___ SUPPLIED INFORMATION ___
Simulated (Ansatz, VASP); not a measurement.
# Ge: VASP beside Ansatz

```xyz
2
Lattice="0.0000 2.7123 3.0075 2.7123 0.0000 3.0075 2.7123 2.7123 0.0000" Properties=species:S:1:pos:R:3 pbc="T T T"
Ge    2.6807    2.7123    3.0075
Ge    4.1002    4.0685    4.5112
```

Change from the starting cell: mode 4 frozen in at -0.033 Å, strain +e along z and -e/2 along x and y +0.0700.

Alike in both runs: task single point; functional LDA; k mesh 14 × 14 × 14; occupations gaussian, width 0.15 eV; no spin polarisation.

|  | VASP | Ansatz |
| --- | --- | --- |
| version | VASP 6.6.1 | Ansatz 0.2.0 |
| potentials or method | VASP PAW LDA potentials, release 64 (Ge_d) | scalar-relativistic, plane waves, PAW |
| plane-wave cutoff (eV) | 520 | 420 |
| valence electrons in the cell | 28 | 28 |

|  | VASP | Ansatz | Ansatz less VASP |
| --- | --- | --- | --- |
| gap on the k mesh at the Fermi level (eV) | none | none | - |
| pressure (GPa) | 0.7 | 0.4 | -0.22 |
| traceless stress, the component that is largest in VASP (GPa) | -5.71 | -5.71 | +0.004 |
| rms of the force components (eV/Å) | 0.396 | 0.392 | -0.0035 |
___

__EXERCISE__. Please output the listing above exactly, every line included.

__WRITTEN SOLUTION__.
Simulated (Ansatz, VASP); not a measurement.
# Ge: VASP beside Ansatz

```xyz
2
Lattice="0.0000 2.7123 3.0075 2.7123 0.0000 3.0075 2.7123 2.7123 0.0000" Properties=species:S:1:pos:R:3 pbc="T T T"
Ge    2.6807    2.7123    3.0075
Ge    4.1002    4.0685    4.5112
```

Change from the starting cell: mode 4 frozen in at -0.033 Å, strain +e along z and -e/2 along x and y +0.0700.

Alike in both runs: task single point; functional LDA; k mesh 14 × 14 × 14; occupations gaussian, width 0.15 eV; no spin polarisation.

|  | VASP | Ansatz |
| --- | --- | --- |
| version | VASP 6.6.1 | Ansatz 0.2.0 |
| potentials or method | VASP PAW LDA potentials, release 64 (Ge_d) | scalar-relativistic, plane waves, PAW |
| plane-wave cutoff (eV) | 520 | 420 |
| valence electrons in the cell | 28 | 28 |

|  | VASP | Ansatz | Ansatz less VASP |
| --- | --- | --- | --- |
| gap on the k mesh at the Fermi level (eV) | none | none | - |
| pressure (GPa) | 0.7 | 0.4 | -0.22 |
| traceless stress, the component that is largest in VASP (GPa) | -5.71 | -5.71 | +0.004 |
| rms of the force components (eV/Å) | 0.396 | 0.392 | -0.0035 |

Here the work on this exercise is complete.